→ **Exercise**: Word for word, restate the entries below from their first line through the line that contains "Aim: the relaxation".

Provided information section start

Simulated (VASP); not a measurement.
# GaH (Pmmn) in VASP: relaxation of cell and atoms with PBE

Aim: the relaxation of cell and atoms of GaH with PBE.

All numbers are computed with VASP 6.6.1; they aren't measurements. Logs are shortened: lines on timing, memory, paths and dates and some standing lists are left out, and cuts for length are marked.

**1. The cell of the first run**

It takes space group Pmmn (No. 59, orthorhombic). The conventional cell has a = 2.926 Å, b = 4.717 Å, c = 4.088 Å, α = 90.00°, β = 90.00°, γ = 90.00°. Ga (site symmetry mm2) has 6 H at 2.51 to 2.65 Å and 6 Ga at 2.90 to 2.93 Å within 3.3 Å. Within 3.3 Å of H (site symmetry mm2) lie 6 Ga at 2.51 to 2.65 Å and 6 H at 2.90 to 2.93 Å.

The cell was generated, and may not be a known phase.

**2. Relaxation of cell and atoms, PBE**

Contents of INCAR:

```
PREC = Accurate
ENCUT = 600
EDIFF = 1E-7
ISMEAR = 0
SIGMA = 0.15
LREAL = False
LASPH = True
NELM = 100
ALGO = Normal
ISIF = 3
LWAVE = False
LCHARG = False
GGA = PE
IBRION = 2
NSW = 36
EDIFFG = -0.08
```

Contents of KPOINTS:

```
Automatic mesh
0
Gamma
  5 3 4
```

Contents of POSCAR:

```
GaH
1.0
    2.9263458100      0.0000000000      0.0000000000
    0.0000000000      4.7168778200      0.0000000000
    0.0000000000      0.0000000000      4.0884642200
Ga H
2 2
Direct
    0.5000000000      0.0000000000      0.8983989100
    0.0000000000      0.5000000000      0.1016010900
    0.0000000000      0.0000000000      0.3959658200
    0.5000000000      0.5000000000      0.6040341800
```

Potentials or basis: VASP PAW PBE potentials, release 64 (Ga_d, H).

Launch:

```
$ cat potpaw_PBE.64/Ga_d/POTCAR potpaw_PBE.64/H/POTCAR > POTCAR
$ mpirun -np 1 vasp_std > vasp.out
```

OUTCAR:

Provided information section end

→ **Written solution**:
Simulated (VASP); not a measurement.
# GaH (Pmmn) in VASP: relaxation of cell and atoms with PBE

Aim: the relaxation of cell and atoms of GaH with PBE.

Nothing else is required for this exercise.